**Work request:**
Stop after the line containing "The cell was"; retype every line of the data before it exactly, starting from the first.

-- -- --

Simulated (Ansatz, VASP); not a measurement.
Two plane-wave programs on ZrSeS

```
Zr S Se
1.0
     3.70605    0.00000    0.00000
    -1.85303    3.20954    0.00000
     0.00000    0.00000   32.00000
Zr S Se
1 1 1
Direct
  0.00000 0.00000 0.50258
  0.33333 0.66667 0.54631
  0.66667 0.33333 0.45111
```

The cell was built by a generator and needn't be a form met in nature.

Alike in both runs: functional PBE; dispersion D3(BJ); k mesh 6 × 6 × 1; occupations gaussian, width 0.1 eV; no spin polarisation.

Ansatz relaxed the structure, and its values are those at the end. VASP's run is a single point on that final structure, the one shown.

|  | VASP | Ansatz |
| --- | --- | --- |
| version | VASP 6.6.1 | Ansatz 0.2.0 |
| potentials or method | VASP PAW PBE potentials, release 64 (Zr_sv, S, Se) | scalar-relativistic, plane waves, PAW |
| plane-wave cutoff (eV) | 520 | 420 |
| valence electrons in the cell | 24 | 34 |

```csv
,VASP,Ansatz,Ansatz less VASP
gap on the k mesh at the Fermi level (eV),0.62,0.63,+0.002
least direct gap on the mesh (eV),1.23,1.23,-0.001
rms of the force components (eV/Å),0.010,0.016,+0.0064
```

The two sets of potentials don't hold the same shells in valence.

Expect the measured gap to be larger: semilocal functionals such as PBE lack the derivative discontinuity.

-- -- --

**Exercise answer:**
Simulated (Ansatz, VASP); not a measurement.
Two plane-wave programs on ZrSeS

```
Zr S Se
1.0
     3.70605    0.00000    0.00000
    -1.85303    3.20954    0.00000
     0.00000    0.00000   32.00000
Zr S Se
1 1 1
Direct
  0.00000 0.00000 0.50258
  0.33333 0.66667 0.54631
  0.66667 0.33333 0.45111
```

The cell was built by a generator and needn't be a form met in nature.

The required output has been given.